### INFORMATION SUPPLIED

===============

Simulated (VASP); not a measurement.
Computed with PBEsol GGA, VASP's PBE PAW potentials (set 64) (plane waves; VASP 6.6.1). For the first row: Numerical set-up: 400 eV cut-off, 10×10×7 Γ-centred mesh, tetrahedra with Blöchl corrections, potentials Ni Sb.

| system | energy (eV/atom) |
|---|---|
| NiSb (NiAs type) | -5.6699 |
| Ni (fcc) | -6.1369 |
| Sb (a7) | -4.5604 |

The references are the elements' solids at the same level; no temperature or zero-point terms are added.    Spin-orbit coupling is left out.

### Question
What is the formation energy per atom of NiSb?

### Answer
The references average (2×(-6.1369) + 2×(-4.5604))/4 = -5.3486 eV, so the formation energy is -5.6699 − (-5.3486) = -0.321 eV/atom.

===============

### REQUIRED ACTION
Exactly as written, reproduce the lines of the data above from the first line through the line where "(a7) | -4.5604 |" appears.

### TASK RESPONSE
Simulated (VASP); not a measurement.
Computed with PBEsol GGA, VASP's PBE PAW potentials (set 64) (plane waves; VASP 6.6.1). For the first row: Numerical set-up: 400 eV cut-off, 10×10×7 Γ-centred mesh, tetrahedra with Blöchl corrections, potentials Ni Sb.

| system | energy (eV/atom) |
|---|---|
| NiSb (NiAs type) | -5.6699 |
| Ni (fcc) | -6.1369 |
| Sb (a7) | -4.5604 |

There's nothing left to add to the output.